## ACTIVITY
Retype exactly the lines that run from the start of the data to the line holding "The intended calculation: NdPd, density", including both, and only those.

%%
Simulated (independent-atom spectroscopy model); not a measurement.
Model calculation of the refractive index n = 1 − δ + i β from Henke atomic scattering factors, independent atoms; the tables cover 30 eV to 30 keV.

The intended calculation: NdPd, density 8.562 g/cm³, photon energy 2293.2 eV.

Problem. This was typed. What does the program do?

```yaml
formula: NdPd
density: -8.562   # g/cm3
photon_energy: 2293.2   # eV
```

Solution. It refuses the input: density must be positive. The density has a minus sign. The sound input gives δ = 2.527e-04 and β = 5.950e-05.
%%

## ANSWER AREA
Simulated (independent-atom spectroscopy model); not a measurement.
Model calculation of the refractive index n = 1 − δ + i β from Henke atomic scattering factors, independent atoms; the tables cover 30 eV to 30 keV.

The intended calculation: NdPd, density 8.562 g/cm³, photon energy 2293.2 eV.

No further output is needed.